[Opening Information section]
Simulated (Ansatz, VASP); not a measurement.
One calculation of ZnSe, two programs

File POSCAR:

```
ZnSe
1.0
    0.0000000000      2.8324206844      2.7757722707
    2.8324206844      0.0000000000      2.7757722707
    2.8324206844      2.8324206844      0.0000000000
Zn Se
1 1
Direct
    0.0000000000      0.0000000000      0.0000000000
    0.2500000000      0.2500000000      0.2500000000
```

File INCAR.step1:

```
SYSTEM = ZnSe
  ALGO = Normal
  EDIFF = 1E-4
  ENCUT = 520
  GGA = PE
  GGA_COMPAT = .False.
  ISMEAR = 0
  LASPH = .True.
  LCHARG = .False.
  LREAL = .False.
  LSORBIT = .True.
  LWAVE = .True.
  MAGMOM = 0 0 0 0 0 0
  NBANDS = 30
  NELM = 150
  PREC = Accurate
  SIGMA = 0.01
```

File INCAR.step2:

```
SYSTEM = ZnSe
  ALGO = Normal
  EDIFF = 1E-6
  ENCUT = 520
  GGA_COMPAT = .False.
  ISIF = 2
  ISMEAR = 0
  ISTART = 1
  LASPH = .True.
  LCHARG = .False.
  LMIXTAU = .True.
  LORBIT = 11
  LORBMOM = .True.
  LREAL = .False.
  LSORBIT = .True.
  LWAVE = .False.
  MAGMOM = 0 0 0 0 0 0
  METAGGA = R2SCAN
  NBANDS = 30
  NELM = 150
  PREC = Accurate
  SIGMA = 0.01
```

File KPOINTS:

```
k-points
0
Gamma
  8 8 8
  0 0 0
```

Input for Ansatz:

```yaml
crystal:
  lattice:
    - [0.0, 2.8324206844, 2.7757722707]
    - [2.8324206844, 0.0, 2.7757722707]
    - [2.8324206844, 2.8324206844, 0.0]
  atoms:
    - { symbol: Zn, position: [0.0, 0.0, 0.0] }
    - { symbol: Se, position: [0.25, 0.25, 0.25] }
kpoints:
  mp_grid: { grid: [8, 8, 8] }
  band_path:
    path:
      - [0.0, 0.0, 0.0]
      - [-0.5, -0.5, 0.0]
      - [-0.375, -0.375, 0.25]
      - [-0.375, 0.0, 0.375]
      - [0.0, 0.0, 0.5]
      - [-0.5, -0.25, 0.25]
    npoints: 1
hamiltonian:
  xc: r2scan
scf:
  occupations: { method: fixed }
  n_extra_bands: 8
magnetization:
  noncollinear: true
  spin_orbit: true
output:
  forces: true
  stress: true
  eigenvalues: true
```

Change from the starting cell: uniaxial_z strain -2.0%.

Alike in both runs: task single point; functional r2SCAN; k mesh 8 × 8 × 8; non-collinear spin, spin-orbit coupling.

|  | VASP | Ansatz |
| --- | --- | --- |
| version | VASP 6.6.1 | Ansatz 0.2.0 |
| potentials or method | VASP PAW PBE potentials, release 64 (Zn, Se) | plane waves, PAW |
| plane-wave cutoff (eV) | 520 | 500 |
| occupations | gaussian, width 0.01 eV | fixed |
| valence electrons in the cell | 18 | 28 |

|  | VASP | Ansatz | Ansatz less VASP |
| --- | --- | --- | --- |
[Closing Information section]

Work item: The response should be the listing above, limited to the lines between the one holding "Alike in both" and the one holding "eV | fixed |", inclusive, reproduced exactly.

Exercise solution:
Alike in both runs: task single point; functional r2SCAN; k mesh 8 × 8 × 8; non-collinear spin, spin-orbit coupling.

|  | VASP | Ansatz |
| --- | --- | --- |
| version | VASP 6.6.1 | Ansatz 0.2.0 |
| potentials or method | VASP PAW PBE potentials, release 64 (Zn, Se) | plane waves, PAW |
| plane-wave cutoff (eV) | 520 | 500 |
| occupations | gaussian, width 0.01 eV | fixed |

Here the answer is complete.